[EXTRACTED ENTRIES]
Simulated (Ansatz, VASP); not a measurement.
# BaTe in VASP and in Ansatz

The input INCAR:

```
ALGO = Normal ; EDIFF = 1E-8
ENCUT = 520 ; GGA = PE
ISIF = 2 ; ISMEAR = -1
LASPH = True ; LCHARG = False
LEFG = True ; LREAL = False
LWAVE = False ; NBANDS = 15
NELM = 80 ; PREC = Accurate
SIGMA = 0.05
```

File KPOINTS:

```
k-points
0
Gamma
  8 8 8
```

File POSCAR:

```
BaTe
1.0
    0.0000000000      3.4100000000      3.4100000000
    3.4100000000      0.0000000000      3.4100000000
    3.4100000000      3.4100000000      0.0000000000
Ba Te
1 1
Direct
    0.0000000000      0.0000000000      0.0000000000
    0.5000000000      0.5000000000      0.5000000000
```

[REQUIREMENT] For each entry above, please make an exact copy.

[RESULT]
Simulated (Ansatz, VASP); not a measurement.
# BaTe in VASP and in Ansatz

The input INCAR:

```
ALGO = Normal ; EDIFF = 1E-8
ENCUT = 520 ; GGA = PE
ISIF = 2 ; ISMEAR = -1
LASPH = True ; LCHARG = False
LEFG = True ; LREAL = False
LWAVE = False ; NBANDS = 15
NELM = 80 ; PREC = Accurate
SIGMA = 0.05
```

File KPOINTS:

```
k-points
0
Gamma
  8 8 8
```

File POSCAR:

```
BaTe
1.0
    0.0000000000      3.4100000000      3.4100000000
    3.4100000000      0.0000000000      3.4100000000
    3.4100000000      3.4100000000      0.0000000000
Ba Te
1 1
Direct
    0.0000000000      0.0000000000      0.0000000000
    0.5000000000      0.5000000000      0.5000000000
```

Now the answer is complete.